START Dataset extract

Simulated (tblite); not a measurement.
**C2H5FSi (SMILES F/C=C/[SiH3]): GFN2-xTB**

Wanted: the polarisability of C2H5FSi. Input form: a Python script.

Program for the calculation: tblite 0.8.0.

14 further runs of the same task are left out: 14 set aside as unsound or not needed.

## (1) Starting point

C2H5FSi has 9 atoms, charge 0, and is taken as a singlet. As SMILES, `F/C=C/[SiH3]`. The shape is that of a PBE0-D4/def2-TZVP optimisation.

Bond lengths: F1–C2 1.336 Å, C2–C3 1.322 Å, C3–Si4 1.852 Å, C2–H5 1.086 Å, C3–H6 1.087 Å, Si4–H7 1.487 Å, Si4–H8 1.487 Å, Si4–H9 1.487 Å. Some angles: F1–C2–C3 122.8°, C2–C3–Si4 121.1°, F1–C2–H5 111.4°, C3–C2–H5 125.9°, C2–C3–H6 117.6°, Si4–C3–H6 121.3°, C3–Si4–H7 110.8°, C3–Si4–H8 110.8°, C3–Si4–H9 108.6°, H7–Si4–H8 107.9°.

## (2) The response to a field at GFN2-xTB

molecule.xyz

END Dataset extract

■ **Task item**
Write out every entry exactly as it appears.

■ **Your response**
Simulated (tblite); not a measurement.
**C2H5FSi (SMILES F/C=C/[SiH3]): GFN2-xTB**

Wanted: the polarisability of C2H5FSi. Input form: a Python script.

Program for the calculation: tblite 0.8.0.

14 further runs of the same task are left out: 14 set aside as unsound or not needed.

## (1) Starting point

C2H5FSi has 9 atoms, charge 0, and is taken as a singlet. As SMILES, `F/C=C/[SiH3]`. The shape is that of a PBE0-D4/def2-TZVP optimisation.

Bond lengths: F1–C2 1.336 Å, C2–C3 1.322 Å, C3–Si4 1.852 Å, C2–H5 1.086 Å, C3–H6 1.087 Å, Si4–H7 1.487 Å, Si4–H8 1.487 Å, Si4–H9 1.487 Å. Some angles: F1–C2–C3 122.8°, C2–C3–Si4 121.1°, F1–C2–H5 111.4°, C3–C2–H5 125.9°, C2–C3–H6 117.6°, Si4–C3–H6 121.3°, C3–Si4–H7 110.8°, C3–Si4–H8 110.8°, C3–Si4–H9 108.6°, H7–Si4–H8 107.9°.

## (2) The response to a field at GFN2-xTB

molecule.xyz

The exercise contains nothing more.